> [WORK INSTRUCTION] Could you print every line from the first one of the records below through the line containing "### 2. A first look on a coarse mesh", with both included and nothing else?

> [EXTRACTED ENTRIES]

+-------+

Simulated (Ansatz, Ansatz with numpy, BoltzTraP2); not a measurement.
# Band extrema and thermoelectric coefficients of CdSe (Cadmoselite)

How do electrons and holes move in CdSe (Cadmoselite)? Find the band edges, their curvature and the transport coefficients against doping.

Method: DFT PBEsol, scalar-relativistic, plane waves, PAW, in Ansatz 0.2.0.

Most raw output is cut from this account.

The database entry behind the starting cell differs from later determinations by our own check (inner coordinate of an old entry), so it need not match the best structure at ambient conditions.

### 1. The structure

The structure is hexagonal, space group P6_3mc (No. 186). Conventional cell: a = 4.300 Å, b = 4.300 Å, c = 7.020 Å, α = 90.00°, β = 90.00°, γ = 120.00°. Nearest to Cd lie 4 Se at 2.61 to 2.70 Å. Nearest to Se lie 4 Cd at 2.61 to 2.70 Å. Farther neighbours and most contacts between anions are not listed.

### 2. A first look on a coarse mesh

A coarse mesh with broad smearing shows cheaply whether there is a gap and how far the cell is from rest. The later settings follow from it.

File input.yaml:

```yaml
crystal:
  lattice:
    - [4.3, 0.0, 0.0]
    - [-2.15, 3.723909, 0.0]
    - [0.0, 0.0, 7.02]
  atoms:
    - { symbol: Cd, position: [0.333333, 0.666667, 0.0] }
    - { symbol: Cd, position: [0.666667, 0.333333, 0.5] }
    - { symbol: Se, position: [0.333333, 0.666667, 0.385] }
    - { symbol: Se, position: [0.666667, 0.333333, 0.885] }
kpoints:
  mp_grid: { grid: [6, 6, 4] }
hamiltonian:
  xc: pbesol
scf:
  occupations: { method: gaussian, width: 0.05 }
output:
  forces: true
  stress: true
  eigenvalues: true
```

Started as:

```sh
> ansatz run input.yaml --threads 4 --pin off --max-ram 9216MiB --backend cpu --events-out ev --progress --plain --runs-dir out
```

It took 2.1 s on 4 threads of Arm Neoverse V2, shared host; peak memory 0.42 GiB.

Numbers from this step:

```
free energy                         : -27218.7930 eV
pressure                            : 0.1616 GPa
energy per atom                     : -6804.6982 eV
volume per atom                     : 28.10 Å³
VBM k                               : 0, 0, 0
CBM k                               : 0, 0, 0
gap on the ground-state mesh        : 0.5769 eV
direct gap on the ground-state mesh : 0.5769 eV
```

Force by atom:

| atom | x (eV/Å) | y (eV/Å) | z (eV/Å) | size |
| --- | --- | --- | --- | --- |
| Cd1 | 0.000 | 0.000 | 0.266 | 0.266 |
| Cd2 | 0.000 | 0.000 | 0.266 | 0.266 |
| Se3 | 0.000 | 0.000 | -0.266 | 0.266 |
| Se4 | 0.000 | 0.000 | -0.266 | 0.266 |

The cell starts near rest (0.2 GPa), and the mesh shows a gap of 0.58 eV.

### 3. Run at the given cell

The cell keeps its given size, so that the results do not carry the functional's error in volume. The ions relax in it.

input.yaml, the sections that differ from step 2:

+-------+

> [PROBLEM SOLUTION]
Simulated (Ansatz, Ansatz with numpy, BoltzTraP2); not a measurement.
# Band extrema and thermoelectric coefficients of CdSe (Cadmoselite)

How do electrons and holes move in CdSe (Cadmoselite)? Find the band edges, their curvature and the transport coefficients against doping.

Method: DFT PBEsol, scalar-relativistic, plane waves, PAW, in Ansatz 0.2.0.

Most raw output is cut from this account.

The database entry behind the starting cell differs from later determinations by our own check (inner coordinate of an old entry), so it need not match the best structure at ambient conditions.

### 1. The structure

The structure is hexagonal, space group P6_3mc (No. 186). Conventional cell: a = 4.300 Å, b = 4.300 Å, c = 7.020 Å, α = 90.00°, β = 90.00°, γ = 120.00°. Nearest to Cd lie 4 Se at 2.61 to 2.70 Å. Nearest to Se lie 4 Cd at 2.61 to 2.70 Å. Farther neighbours and most contacts between anions are not listed.

### 2. A first look on a coarse mesh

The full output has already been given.